Your task is to write out all of the records once more, exactly.

▶ [Data under study]
# # #

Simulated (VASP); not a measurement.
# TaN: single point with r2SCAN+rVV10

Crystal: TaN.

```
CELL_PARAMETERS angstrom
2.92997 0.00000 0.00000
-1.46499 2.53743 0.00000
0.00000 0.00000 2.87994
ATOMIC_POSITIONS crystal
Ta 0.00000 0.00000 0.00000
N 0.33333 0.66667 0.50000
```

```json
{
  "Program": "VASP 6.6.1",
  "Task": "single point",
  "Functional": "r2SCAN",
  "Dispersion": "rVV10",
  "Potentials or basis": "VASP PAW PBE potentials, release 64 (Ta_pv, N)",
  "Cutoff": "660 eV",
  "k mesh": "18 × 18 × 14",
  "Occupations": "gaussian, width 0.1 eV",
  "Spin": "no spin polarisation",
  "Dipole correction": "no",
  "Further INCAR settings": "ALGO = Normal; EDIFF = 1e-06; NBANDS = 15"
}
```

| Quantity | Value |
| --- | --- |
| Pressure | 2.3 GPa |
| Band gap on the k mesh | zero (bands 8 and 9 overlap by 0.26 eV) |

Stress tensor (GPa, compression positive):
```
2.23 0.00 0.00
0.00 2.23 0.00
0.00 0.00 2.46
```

# # #

▶ [Exercise result]
Simulated (VASP); not a measurement.
# TaN: single point with r2SCAN+rVV10

Crystal: TaN.

```
CELL_PARAMETERS angstrom
2.92997 0.00000 0.00000
-1.46499 2.53743 0.00000
0.00000 0.00000 2.87994
ATOMIC_POSITIONS crystal
Ta 0.00000 0.00000 0.00000
N 0.33333 0.66667 0.50000
```

```json
{
  "Program": "VASP 6.6.1",
  "Task": "single point",
  "Functional": "r2SCAN",
  "Dispersion": "rVV10",
  "Potentials or basis": "VASP PAW PBE potentials, release 64 (Ta_pv, N)",
  "Cutoff": "660 eV",
  "k mesh": "18 × 18 × 14",
  "Occupations": "gaussian, width 0.1 eV",
  "Spin": "no spin polarisation",
  "Dipole correction": "no",
  "Further INCAR settings": "ALGO = Normal; EDIFF = 1e-06; NBANDS = 15"
}
```

| Quantity | Value |
| --- | --- |
| Pressure | 2.3 GPa |
| Band gap on the k mesh | zero (bands 8 and 9 overlap by 0.26 eV) |

Stress tensor (GPa, compression positive):
```
2.23 0.00 0.00
0.00 2.23 0.00
0.00 0.00 2.46
```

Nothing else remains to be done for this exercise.